### THE DATA
+--
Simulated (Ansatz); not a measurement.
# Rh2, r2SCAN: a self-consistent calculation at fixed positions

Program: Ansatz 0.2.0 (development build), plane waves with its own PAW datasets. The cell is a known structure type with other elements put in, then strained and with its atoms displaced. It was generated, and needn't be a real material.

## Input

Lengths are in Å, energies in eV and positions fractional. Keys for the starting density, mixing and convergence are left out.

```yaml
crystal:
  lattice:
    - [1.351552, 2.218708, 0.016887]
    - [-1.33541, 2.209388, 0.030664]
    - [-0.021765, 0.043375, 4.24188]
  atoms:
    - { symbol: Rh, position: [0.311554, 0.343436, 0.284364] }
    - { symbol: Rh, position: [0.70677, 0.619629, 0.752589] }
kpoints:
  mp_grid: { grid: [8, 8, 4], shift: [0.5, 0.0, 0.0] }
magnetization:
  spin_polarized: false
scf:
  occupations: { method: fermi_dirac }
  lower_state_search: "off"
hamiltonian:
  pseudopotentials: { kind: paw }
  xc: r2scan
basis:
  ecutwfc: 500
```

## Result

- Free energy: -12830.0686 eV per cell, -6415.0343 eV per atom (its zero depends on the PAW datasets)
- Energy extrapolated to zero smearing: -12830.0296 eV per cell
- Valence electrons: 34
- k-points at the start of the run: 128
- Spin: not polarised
+--

Print out the full listing above, word for word.

### EXERCISE SOLUTION
Simulated (Ansatz); not a measurement.
# Rh2, r2SCAN: a self-consistent calculation at fixed positions

Program: Ansatz 0.2.0 (development build), plane waves with its own PAW datasets. The cell is a known structure type with other elements put in, then strained and with its atoms displaced. It was generated, and needn't be a real material.

## Input

Lengths are in Å, energies in eV and positions fractional. Keys for the starting density, mixing and convergence are left out.

```yaml
crystal:
  lattice:
    - [1.351552, 2.218708, 0.016887]
    - [-1.33541, 2.209388, 0.030664]
    - [-0.021765, 0.043375, 4.24188]
  atoms:
    - { symbol: Rh, position: [0.311554, 0.343436, 0.284364] }
    - { symbol: Rh, position: [0.70677, 0.619629, 0.752589] }
kpoints:
  mp_grid: { grid: [8, 8, 4], shift: [0.5, 0.0, 0.0] }
magnetization:
  spin_polarized: false
scf:
  occupations: { method: fermi_dirac }
  lower_state_search: "off"
hamiltonian:
  pseudopotentials: { kind: paw }
  xc: r2scan
basis:
  ecutwfc: 500
```

## Result

- Free energy: -12830.0686 eV per cell, -6415.0343 eV per atom (its zero depends on the PAW datasets)
- Energy extrapolated to zero smearing: -12830.0296 eV per cell
- Valence electrons: 34
- k-points at the start of the run: 128
- Spin: not polarised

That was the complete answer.